__WORK ITEM__:
Write out, please, the lines from the beginning of the material to the line with "The input as", including both ends and nothing else.

━━━━━━━━━━━━━━━━━━━━━━━━━━━━━━
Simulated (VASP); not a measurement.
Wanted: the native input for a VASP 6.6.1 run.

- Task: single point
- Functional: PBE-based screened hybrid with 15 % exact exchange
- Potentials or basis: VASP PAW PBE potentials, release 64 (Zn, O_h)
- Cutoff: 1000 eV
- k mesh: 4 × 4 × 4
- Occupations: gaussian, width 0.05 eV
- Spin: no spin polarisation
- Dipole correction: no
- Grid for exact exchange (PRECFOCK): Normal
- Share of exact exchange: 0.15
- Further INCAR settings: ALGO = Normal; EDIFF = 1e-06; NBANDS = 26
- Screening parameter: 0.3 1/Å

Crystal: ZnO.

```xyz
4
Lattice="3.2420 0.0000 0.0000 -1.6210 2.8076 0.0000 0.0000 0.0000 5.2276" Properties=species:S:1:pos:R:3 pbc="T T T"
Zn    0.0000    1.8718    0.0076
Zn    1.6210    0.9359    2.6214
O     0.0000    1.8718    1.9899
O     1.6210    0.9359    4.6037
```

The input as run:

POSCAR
━━━━━━━━━━━━━━━━━━━━━━━━━━━━━━

__EXPECTED ANSWER__:
Simulated (VASP); not a measurement.
Wanted: the native input for a VASP 6.6.1 run.

- Task: single point
- Functional: PBE-based screened hybrid with 15 % exact exchange
- Potentials or basis: VASP PAW PBE potentials, release 64 (Zn, O_h)
- Cutoff: 1000 eV
- k mesh: 4 × 4 × 4
- Occupations: gaussian, width 0.05 eV
- Spin: no spin polarisation
- Dipole correction: no
- Grid for exact exchange (PRECFOCK): Normal
- Share of exact exchange: 0.15
- Further INCAR settings: ALGO = Normal; EDIFF = 1e-06; NBANDS = 26
- Screening parameter: 0.3 1/Å

Crystal: ZnO.

```xyz
4
Lattice="3.2420 0.0000 0.0000 -1.6210 2.8076 0.0000 0.0000 0.0000 5.2276" Properties=species:S:1:pos:R:3 pbc="T T T"
Zn    0.0000    1.8718    0.0076
Zn    1.6210    0.9359    2.6214
O     0.0000    1.8718    1.9899
O     1.6210    0.9359    4.6037
```

The input as run:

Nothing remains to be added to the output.